***** Provided data
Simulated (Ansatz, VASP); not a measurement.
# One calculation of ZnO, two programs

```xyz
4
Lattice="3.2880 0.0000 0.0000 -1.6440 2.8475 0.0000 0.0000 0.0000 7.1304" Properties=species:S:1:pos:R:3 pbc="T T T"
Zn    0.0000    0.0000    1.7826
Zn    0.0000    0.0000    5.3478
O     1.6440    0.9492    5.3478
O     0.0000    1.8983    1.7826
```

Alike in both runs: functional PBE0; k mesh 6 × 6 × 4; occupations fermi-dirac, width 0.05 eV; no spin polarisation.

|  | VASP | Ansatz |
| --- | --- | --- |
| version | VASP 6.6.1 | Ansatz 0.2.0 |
**********

▸ Activity
All the lines above should appear again in the answer, exactly as written.

▸ Written response
Simulated (Ansatz, VASP); not a measurement.
# One calculation of ZnO, two programs

```xyz
4
Lattice="3.2880 0.0000 0.0000 -1.6440 2.8475 0.0000 0.0000 0.0000 7.1304" Properties=species:S:1:pos:R:3 pbc="T T T"
Zn    0.0000    0.0000    1.7826
Zn    0.0000    0.0000    5.3478
O     1.6440    0.9492    5.3478
O     0.0000    1.8983    1.7826
```

Alike in both runs: functional PBE0; k mesh 6 × 6 × 4; occupations fermi-dirac, width 0.05 eV; no spin polarisation.

|  | VASP | Ansatz |
| --- | --- | --- |
| version | VASP 6.6.1 | Ansatz 0.2.0 |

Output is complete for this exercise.